◆ Work item:
From the listing below, copy only the lines running from the line that contains "- Energy extrapolated" to the line that contains "- k-points at the start of the run: 32", both included.

◆ The data:
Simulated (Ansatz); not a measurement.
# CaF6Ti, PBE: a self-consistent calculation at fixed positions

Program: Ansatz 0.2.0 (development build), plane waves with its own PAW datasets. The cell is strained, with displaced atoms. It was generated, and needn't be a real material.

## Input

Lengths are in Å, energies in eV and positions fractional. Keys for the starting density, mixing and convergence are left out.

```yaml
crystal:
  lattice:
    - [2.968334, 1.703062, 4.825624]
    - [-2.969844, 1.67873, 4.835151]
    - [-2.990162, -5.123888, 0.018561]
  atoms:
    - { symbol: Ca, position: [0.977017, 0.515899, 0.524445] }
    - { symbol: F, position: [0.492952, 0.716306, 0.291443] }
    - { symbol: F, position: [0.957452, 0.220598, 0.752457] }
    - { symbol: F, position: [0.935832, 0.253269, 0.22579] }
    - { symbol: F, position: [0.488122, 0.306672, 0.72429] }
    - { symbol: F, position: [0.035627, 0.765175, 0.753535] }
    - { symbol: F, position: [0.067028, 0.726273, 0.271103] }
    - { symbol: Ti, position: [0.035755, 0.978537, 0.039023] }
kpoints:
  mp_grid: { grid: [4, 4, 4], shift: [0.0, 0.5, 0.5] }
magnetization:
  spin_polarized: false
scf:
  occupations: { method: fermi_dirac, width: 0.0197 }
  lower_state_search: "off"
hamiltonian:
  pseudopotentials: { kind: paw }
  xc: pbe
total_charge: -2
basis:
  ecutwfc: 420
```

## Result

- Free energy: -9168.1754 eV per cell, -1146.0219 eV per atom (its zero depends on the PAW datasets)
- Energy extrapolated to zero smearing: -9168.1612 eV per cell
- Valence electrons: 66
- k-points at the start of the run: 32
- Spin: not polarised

◆ Your response:
- Energy extrapolated to zero smearing: -9168.1612 eV per cell
- Valence electrons: 66
- k-points at the start of the run: 32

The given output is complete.